## Record extracts
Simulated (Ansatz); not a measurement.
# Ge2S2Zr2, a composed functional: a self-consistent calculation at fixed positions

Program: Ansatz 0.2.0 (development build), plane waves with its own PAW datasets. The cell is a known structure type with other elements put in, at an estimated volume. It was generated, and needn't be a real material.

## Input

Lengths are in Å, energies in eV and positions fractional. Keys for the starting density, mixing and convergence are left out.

## Work instruction
Repeat each line of the data exactly as it appears above.

## Task result
Simulated (Ansatz); not a measurement.
# Ge2S2Zr2, a composed functional: a self-consistent calculation at fixed positions

Program: Ansatz 0.2.0 (development build), plane waves with its own PAW datasets. The cell is a known structure type with other elements put in, at an estimated volume. It was generated, and needn't be a real material.

## Input

Lengths are in Å, energies in eV and positions fractional. Keys for the starting density, mixing and convergence are left out.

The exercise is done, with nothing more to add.